## ACTION ITEM
Would you write out the entries below, every one of them, exactly?

## EXTRACTED DATA
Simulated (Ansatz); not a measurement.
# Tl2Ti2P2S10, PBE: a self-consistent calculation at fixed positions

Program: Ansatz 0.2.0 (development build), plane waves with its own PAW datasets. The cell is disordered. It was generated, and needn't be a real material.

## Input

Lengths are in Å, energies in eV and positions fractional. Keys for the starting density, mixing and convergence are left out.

## EXERCISE SOLUTION
Simulated (Ansatz); not a measurement.
# Tl2Ti2P2S10, PBE: a self-consistent calculation at fixed positions

Program: Ansatz 0.2.0 (development build), plane waves with its own PAW datasets. The cell is disordered. It was generated, and needn't be a real material.

## Input

Lengths are in Å, energies in eV and positions fractional. Keys for the starting density, mixing and convergence are left out.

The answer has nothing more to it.